━━━━━━━━━━
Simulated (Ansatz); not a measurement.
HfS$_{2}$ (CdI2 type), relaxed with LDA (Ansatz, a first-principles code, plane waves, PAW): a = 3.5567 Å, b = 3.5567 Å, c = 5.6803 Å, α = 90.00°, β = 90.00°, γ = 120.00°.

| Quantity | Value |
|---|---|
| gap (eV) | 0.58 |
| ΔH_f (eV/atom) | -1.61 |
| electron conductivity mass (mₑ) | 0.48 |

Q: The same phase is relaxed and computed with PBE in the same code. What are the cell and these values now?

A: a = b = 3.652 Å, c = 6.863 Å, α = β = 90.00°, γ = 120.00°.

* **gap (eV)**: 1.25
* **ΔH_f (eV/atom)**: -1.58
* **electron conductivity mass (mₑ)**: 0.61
━━━━━━━━━━

Action item -> Would you restate each of the entries word for word?

Written answer ->
Simulated (Ansatz); not a measurement.
HfS$_{2}$ (CdI2 type), relaxed with LDA (Ansatz, a first-principles code, plane waves, PAW): a = 3.5567 Å, b = 3.5567 Å, c = 5.6803 Å, α = 90.00°, β = 90.00°, γ = 120.00°.

| Quantity | Value |
|---|---|
| gap (eV) | 0.58 |
| ΔH_f (eV/atom) | -1.61 |
| electron conductivity mass (mₑ) | 0.48 |

Q: The same phase is relaxed and computed with PBE in the same code. What are the cell and these values now?

A: a = b = 3.652 Å, c = 6.863 Å, α = β = 90.00°, γ = 120.00°.

* **gap (eV)**: 1.25
* **ΔH_f (eV/atom)**: -1.58
* **electron conductivity mass (mₑ)**: 0.61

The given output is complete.